:: BRIEF ::
What follows is a set of entries; retype all of them exactly.

____ RECORD EXCERPTS

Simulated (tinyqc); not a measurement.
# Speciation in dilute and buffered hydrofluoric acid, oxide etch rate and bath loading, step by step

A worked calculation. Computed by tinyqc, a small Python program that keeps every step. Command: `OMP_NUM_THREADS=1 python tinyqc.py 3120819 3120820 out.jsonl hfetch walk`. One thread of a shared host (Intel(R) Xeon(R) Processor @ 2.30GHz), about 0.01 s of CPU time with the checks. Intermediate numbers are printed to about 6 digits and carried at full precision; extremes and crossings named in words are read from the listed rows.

________

:: WRITTEN SOLUTION ::
Simulated (tinyqc); not a measurement.
# Speciation in dilute and buffered hydrofluoric acid, oxide etch rate and bath loading, step by step

A worked calculation. Computed by tinyqc, a small Python program that keeps every step. Command: `OMP_NUM_THREADS=1 python tinyqc.py 3120819 3120820 out.jsonl hfetch walk`. One thread of a shared host (Intel(R) Xeon(R) Processor @ 2.30GHz), about 0.01 s of CPU time with the checks. Intermediate numbers are printed to about 6 digits and carried at full precision; extremes and crossings named in words are read from the listed rows.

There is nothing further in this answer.